§ Work task
Retype all the records with nothing changed.

§ Data extracts
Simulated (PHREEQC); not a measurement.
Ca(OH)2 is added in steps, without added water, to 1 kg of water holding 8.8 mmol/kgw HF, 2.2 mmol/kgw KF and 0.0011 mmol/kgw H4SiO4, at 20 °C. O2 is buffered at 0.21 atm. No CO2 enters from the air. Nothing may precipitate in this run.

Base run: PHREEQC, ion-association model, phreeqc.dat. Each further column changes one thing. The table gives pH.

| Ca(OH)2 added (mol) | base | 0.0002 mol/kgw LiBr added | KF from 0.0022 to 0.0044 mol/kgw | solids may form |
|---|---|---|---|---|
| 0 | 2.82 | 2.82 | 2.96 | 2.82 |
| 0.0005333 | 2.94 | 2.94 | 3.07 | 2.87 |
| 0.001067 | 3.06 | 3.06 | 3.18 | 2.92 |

§ Response
Simulated (PHREEQC); not a measurement.
Ca(OH)2 is added in steps, without added water, to 1 kg of water holding 8.8 mmol/kgw HF, 2.2 mmol/kgw KF and 0.0011 mmol/kgw H4SiO4, at 20 °C. O2 is buffered at 0.21 atm. No CO2 enters from the air. Nothing may precipitate in this run.

Base run: PHREEQC, ion-association model, phreeqc.dat. Each further column changes one thing. The table gives pH.

| Ca(OH)2 added (mol) | base | 0.0002 mol/kgw LiBr added | KF from 0.0022 to 0.0044 mol/kgw | solids may form |
|---|---|---|---|---|
| 0 | 2.82 | 2.82 | 2.96 | 2.82 |
| 0.0005333 | 2.94 | 2.94 | 3.07 | 2.87 |
| 0.001067 | 3.06 | 3.06 | 3.18 | 2.92 |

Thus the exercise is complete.